-*-*-
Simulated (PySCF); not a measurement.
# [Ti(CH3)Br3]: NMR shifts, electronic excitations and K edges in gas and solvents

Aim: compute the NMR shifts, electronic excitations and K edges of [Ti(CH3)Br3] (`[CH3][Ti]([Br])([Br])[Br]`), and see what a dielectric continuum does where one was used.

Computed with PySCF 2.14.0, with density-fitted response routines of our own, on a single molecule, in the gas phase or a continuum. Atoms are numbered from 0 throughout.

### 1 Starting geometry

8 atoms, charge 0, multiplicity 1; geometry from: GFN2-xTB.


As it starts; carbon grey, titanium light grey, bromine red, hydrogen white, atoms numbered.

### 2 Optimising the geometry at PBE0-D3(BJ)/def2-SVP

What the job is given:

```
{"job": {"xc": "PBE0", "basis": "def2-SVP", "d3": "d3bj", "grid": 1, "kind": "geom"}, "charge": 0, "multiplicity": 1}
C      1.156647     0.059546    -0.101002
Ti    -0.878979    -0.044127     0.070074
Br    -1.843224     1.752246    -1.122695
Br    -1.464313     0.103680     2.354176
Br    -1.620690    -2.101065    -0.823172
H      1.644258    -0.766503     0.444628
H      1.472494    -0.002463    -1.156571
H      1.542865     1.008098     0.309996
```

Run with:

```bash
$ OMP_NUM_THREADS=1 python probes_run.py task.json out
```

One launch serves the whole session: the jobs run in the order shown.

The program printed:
-*-*-

> **Work order**
Please give back, exactly as it stands above, the stretch from the line with "What the job" through the line with "One launch serves", and no line outside it.

> **Solution**
What the job is given:

```
{"job": {"xc": "PBE0", "basis": "def2-SVP", "d3": "d3bj", "grid": 1, "kind": "geom"}, "charge": 0, "multiplicity": 1}
C      1.156647     0.059546    -0.101002
Ti    -0.878979    -0.044127     0.070074
Br    -1.843224     1.752246    -1.122695
Br    -1.464313     0.103680     2.354176
Br    -1.620690    -2.101065    -0.823172
H      1.644258    -0.766503     0.444628
H      1.472494    -0.002463    -1.156571
H      1.542865     1.008098     0.309996
```

Run with:

```bash
$ OMP_NUM_THREADS=1 python probes_run.py task.json out
```

One launch serves the whole session: the jobs run in the order shown.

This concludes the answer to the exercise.